─── GIVEN DATA ───

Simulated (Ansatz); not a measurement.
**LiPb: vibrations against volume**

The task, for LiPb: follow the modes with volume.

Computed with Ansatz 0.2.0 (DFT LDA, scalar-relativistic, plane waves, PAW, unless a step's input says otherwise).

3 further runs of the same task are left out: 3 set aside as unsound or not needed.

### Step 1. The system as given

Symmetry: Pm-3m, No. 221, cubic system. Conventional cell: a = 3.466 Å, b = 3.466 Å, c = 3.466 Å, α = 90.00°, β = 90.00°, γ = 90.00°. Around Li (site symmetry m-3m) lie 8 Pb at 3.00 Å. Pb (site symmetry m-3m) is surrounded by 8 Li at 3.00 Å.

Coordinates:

───

*WORK INSTRUCTION*: Your job is to give the data above again exactly, in full.

*RESULT*:
Simulated (Ansatz); not a measurement.
**LiPb: vibrations against volume**

The task, for LiPb: follow the modes with volume.

Computed with Ansatz 0.2.0 (DFT LDA, scalar-relativistic, plane waves, PAW, unless a step's input says otherwise).

3 further runs of the same task are left out: 3 set aside as unsound or not needed.

### Step 1. The system as given

Symmetry: Pm-3m, No. 221, cubic system. Conventional cell: a = 3.466 Å, b = 3.466 Å, c = 3.466 Å, α = 90.00°, β = 90.00°, γ = 90.00°. Around Li (site symmetry m-3m) lie 8 Pb at 3.00 Å. Pb (site symmetry m-3m) is surrounded by 8 Li at 3.00 Å.

Coordinates:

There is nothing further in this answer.